%%

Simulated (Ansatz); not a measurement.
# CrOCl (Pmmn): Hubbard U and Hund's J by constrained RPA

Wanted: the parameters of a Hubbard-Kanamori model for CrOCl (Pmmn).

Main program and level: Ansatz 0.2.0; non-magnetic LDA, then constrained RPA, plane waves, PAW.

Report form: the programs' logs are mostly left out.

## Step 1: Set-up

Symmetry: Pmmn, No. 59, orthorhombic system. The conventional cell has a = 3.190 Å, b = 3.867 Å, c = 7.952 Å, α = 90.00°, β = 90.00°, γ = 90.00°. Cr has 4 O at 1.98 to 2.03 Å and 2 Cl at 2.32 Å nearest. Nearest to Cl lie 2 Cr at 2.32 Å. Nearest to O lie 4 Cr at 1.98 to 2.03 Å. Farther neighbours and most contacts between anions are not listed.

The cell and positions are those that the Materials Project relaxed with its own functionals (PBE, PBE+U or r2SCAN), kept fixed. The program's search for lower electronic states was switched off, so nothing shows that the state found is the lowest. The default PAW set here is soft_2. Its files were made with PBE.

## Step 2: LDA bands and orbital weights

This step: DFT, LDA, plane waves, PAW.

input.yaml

%%

• WORK ORDER:
Repeat exactly the lines of the material above, taking the first line, the line with "## Step 1: Set-up", and every line between them.

• REPLY:
Simulated (Ansatz); not a measurement.
# CrOCl (Pmmn): Hubbard U and Hund's J by constrained RPA

Wanted: the parameters of a Hubbard-Kanamori model for CrOCl (Pmmn).

Main program and level: Ansatz 0.2.0; non-magnetic LDA, then constrained RPA, plane waves, PAW.

Report form: the programs' logs are mostly left out.

## Step 1: Set-up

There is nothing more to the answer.